### Action item
Please write out word for word the opening lines of the material, including the line with "## Decaying states in the gap of La2SOF2" as the last.

══════════════════════════════

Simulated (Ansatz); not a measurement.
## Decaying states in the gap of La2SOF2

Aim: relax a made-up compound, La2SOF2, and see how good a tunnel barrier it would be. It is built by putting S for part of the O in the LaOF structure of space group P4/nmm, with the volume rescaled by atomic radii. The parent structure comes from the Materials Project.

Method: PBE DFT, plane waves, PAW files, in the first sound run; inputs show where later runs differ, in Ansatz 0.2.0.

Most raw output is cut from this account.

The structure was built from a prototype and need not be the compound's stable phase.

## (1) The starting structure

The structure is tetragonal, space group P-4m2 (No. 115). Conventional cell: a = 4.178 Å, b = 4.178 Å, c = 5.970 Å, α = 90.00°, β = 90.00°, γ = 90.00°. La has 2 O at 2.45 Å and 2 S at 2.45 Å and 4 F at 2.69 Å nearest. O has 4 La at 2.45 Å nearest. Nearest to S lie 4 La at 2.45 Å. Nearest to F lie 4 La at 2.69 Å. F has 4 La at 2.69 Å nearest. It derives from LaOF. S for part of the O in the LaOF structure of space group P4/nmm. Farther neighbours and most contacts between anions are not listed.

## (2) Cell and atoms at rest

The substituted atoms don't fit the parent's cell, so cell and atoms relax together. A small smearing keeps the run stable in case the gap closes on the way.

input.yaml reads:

══════════════════════════════

### Problem solution
Simulated (Ansatz); not a measurement.
## Decaying states in the gap of La2SOF2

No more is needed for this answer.